- **BRIEF**
What you print must match the data line for line.

_ _ _ _ _ _ _
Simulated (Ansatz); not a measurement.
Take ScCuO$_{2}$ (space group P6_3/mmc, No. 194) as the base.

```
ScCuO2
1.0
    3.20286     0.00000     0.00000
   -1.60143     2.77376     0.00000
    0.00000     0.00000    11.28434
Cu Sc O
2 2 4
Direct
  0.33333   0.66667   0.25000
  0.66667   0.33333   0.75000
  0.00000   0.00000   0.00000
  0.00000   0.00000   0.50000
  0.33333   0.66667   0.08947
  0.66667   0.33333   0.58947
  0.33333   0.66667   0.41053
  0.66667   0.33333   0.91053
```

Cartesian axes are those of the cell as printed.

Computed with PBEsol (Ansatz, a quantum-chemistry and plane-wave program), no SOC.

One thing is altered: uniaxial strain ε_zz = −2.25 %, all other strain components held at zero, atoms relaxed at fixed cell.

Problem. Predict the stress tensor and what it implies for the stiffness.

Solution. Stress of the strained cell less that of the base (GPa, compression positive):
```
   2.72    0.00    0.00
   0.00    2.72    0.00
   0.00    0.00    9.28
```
_ _ _ _ _ _ _

- **TASK RESULT**
Simulated (Ansatz); not a measurement.
Take ScCuO$_{2}$ (space group P6_3/mmc, No. 194) as the base.

```
ScCuO2
1.0
    3.20286     0.00000     0.00000
   -1.60143     2.77376     0.00000
    0.00000     0.00000    11.28434
Cu Sc O
2 2 4
Direct
  0.33333   0.66667   0.25000
  0.66667   0.33333   0.75000
  0.00000   0.00000   0.00000
  0.00000   0.00000   0.50000
  0.33333   0.66667   0.08947
  0.66667   0.33333   0.58947
  0.33333   0.66667   0.41053
  0.66667   0.33333   0.91053
```

Cartesian axes are those of the cell as printed.

Computed with PBEsol (Ansatz, a quantum-chemistry and plane-wave program), no SOC.

One thing is altered: uniaxial strain ε_zz = −2.25 %, all other strain components held at zero, atoms relaxed at fixed cell.

Problem. Predict the stress tensor and what it implies for the stiffness.

Solution. Stress of the strained cell less that of the base (GPa, compression positive):
```
   2.72    0.00    0.00
   0.00    2.72    0.00
   0.00    0.00    9.28
```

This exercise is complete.